(Assignment)
Print the lines of the data, starting with the first, up to and including the line where "# Ag6Te4Rb2, PBE: a" appears.

(Data shown)
------------------------------------------------------------

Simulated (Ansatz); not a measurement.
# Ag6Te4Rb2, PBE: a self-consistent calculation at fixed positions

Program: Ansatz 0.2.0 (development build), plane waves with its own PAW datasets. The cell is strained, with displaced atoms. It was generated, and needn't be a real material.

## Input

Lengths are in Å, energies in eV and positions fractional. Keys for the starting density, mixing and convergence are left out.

------------------------------------------------------------

(Task result)
Simulated (Ansatz); not a measurement.
# Ag6Te4Rb2, PBE: a self-consistent calculation at fixed positions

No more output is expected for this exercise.